# Work item
An exact, complete copy of the lines below is the expected answer.

# Data section
================================
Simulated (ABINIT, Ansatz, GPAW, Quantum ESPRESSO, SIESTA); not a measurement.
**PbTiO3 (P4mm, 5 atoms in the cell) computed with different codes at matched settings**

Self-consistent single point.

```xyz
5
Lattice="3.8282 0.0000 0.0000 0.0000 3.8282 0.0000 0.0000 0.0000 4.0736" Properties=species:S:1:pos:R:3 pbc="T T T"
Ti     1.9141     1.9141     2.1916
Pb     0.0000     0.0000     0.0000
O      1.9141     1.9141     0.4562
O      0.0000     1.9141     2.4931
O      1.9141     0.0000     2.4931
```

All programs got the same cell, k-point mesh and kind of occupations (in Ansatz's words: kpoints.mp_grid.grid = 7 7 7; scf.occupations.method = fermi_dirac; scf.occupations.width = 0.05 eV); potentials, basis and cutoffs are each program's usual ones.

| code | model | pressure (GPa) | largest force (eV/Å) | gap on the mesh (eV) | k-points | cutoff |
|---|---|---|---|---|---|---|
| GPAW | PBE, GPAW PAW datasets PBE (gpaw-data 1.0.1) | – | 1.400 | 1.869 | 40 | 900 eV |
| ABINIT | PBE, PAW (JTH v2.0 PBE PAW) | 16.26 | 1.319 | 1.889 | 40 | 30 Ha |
================================

# Response box
Simulated (ABINIT, Ansatz, GPAW, Quantum ESPRESSO, SIESTA); not a measurement.
**PbTiO3 (P4mm, 5 atoms in the cell) computed with different codes at matched settings**

Self-consistent single point.

```xyz
5
Lattice="3.8282 0.0000 0.0000 0.0000 3.8282 0.0000 0.0000 0.0000 4.0736" Properties=species:S:1:pos:R:3 pbc="T T T"
Ti     1.9141     1.9141     2.1916
Pb     0.0000     0.0000     0.0000
O      1.9141     1.9141     0.4562
O      0.0000     1.9141     2.4931
O      1.9141     0.0000     2.4931
```

All programs got the same cell, k-point mesh and kind of occupations (in Ansatz's words: kpoints.mp_grid.grid = 7 7 7; scf.occupations.method = fermi_dirac; scf.occupations.width = 0.05 eV); potentials, basis and cutoffs are each program's usual ones.

| code | model | pressure (GPa) | largest force (eV/Å) | gap on the mesh (eV) | k-points | cutoff |
|---|---|---|---|---|---|---|
| GPAW | PBE, GPAW PAW datasets PBE (gpaw-data 1.0.1) | – | 1.400 | 1.869 | 40 | 900 eV |
| ABINIT | PBE, PAW (JTH v2.0 PBE PAW) | 16.26 | 1.319 | 1.889 | 40 | 30 Ha |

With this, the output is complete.